## Task item
Once you have reviewed the listing below, restate it word for word.

(Supplied records)

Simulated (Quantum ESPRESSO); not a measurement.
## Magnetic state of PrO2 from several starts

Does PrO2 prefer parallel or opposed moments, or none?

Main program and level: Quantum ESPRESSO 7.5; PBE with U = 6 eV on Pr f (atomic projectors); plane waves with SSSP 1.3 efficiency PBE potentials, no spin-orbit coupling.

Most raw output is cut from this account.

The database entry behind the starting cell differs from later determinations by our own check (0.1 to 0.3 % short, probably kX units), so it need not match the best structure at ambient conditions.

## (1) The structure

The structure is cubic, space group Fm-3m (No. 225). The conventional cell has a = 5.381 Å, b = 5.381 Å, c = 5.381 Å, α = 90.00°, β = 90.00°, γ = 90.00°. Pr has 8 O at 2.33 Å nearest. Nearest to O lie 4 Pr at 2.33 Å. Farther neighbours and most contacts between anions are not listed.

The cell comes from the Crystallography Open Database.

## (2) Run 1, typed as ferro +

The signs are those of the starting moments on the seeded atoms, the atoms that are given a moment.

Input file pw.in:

(End Supplied records)

## Written response
Simulated (Quantum ESPRESSO); not a measurement.
## Magnetic state of PrO2 from several starts

Does PrO2 prefer parallel or opposed moments, or none?

Main program and level: Quantum ESPRESSO 7.5; PBE with U = 6 eV on Pr f (atomic projectors); plane waves with SSSP 1.3 efficiency PBE potentials, no spin-orbit coupling.

Most raw output is cut from this account.

The database entry behind the starting cell differs from later determinations by our own check (0.1 to 0.3 % short, probably kX units), so it need not match the best structure at ambient conditions.

## (1) The structure

The structure is cubic, space group Fm-3m (No. 225). The conventional cell has a = 5.381 Å, b = 5.381 Å, c = 5.381 Å, α = 90.00°, β = 90.00°, γ = 90.00°. Pr has 8 O at 2.33 Å nearest. Nearest to O lie 4 Pr at 2.33 Å. Farther neighbours and most contacts between anions are not listed.

The cell comes from the Crystallography Open Database.

## (2) Run 1, typed as ferro +

The signs are those of the starting moments on the seeded atoms, the atoms that are given a moment.

Input file pw.in:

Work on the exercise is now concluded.